**GIVEN ENTRIES**
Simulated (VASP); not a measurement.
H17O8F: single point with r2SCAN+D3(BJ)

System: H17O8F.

**BRIEF**
Please repeat the listing word for word.

**RESPONSE**
Simulated (VASP); not a measurement.
H17O8F: single point with r2SCAN+D3(BJ)

System: H17O8F.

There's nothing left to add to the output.